Output, please, exactly those lines of the listing that come before the line with "10 × 10 × 10", along with that line itself.

____ Data excerpts
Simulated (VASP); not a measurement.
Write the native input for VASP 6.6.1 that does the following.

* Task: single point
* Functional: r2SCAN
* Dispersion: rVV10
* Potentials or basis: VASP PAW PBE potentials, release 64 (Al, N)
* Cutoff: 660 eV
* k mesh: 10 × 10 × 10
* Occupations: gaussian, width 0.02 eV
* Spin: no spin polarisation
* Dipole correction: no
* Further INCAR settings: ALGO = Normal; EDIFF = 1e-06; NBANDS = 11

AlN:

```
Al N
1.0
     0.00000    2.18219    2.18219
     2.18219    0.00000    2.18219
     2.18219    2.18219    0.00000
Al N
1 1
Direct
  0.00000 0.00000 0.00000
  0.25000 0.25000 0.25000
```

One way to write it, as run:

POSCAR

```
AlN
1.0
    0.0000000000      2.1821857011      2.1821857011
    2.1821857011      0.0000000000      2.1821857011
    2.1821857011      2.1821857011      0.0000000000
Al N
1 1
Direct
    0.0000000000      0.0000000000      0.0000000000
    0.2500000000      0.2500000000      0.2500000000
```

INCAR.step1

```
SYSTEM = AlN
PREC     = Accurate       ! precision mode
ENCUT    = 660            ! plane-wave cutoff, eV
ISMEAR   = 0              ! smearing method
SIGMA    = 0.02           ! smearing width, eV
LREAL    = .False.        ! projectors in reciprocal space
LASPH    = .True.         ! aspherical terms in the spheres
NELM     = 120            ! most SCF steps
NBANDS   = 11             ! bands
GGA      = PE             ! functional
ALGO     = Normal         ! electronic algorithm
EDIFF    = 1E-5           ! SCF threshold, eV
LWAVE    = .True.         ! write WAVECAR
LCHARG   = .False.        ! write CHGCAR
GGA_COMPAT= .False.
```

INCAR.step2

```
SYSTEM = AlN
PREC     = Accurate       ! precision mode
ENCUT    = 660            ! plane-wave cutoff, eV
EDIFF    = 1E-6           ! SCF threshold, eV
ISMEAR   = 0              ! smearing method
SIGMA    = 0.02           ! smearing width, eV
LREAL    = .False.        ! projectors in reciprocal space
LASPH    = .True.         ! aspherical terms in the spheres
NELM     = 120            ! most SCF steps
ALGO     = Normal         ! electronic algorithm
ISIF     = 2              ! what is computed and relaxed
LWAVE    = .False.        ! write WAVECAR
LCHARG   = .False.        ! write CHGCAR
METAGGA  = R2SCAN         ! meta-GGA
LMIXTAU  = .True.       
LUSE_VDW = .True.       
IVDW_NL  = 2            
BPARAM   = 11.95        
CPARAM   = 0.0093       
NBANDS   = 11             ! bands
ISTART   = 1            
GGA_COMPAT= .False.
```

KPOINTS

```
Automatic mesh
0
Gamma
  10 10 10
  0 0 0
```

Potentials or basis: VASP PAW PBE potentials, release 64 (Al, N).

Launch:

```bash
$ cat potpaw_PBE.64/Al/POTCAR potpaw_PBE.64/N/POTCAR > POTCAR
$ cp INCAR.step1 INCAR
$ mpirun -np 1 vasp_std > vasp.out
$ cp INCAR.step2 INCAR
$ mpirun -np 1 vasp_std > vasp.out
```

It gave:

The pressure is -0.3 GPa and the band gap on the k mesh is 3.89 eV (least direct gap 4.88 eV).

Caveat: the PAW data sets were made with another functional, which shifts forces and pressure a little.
________

*Written answer*
Simulated (VASP); not a measurement.
Write the native input for VASP 6.6.1 that does the following.

* Task: single point
* Functional: r2SCAN
* Dispersion: rVV10
* Potentials or basis: VASP PAW PBE potentials, release 64 (Al, N)
* Cutoff: 660 eV
* k mesh: 10 × 10 × 10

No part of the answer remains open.